Requirement:
Nothing in the entries may be altered; copy them all exactly.

%%
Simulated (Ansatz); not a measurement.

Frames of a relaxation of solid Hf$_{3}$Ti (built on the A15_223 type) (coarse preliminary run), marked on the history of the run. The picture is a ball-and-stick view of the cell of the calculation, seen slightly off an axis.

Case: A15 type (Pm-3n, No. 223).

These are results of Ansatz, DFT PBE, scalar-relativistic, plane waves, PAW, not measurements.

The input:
%%

Task output:
Simulated (Ansatz); not a measurement.

Frames of a relaxation of solid Hf$_{3}$Ti (built on the A15_223 type) (coarse preliminary run), marked on the history of the run. The picture is a ball-and-stick view of the cell of the calculation, seen slightly off an axis.

Case: A15 type (Pm-3n, No. 223).

These are results of Ansatz, DFT PBE, scalar-relativistic, plane waves, PAW, not measurements.

The input:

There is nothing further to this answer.